• **Work task**
Restate each entry word for word. Keep every detail intact.

• **Entries provided**
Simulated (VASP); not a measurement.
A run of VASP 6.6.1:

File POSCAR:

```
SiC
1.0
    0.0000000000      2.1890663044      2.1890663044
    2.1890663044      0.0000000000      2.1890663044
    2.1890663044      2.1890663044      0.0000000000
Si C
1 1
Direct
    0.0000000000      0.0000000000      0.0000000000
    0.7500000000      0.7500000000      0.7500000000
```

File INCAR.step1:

• **Written reply**
Simulated (VASP); not a measurement.
A run of VASP 6.6.1:

File POSCAR:

```
SiC
1.0
    0.0000000000      2.1890663044      2.1890663044
    2.1890663044      0.0000000000      2.1890663044
    2.1890663044      2.1890663044      0.0000000000
Si C
1 1
Direct
    0.0000000000      0.0000000000      0.0000000000
    0.7500000000      0.7500000000      0.7500000000
```

File INCAR.step1:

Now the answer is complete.